**Task item**
Copy all entries exactly.

**Data supplied**
··········

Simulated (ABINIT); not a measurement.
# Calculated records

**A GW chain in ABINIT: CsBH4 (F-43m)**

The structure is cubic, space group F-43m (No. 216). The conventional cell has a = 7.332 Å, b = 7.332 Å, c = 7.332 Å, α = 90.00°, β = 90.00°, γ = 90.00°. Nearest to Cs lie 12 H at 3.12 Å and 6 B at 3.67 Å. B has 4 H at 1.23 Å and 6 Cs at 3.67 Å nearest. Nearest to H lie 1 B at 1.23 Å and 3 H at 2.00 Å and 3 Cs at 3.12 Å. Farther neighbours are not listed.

··········

**Your response**
Simulated (ABINIT); not a measurement.
# Calculated records

**A GW chain in ABINIT: CsBH4 (F-43m)**

The structure is cubic, space group F-43m (No. 216). The conventional cell has a = 7.332 Å, b = 7.332 Å, c = 7.332 Å, α = 90.00°, β = 90.00°, γ = 90.00°. Nearest to Cs lie 12 H at 3.12 Å and 6 B at 3.67 Å. B has 4 H at 1.23 Å and 6 Cs at 3.67 Å nearest. Nearest to H lie 1 B at 1.23 Å and 3 H at 2.00 Å and 3 Cs at 3.12 Å. Farther neighbours are not listed.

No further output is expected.